*** GIVEN DATA ***

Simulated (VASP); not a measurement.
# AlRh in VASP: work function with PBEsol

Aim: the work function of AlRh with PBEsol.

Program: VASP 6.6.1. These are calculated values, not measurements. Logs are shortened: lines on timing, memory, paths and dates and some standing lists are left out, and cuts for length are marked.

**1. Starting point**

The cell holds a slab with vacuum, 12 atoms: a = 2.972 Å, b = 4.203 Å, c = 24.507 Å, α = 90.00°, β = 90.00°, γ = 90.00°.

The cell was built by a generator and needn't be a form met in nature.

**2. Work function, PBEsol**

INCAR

***

REQUIREMENT: Keeping every line exactly as it is, retype the listing.

TASK RESPONSE:
Simulated (VASP); not a measurement.
# AlRh in VASP: work function with PBEsol

Aim: the work function of AlRh with PBEsol.

Program: VASP 6.6.1. These are calculated values, not measurements. Logs are shortened: lines on timing, memory, paths and dates and some standing lists are left out, and cuts for length are marked.

**1. Starting point**

The cell holds a slab with vacuum, 12 atoms: a = 2.972 Å, b = 4.203 Å, c = 24.507 Å, α = 90.00°, β = 90.00°, γ = 90.00°.

The cell was built by a generator and needn't be a form met in nature.

**2. Work function, PBEsol**

INCAR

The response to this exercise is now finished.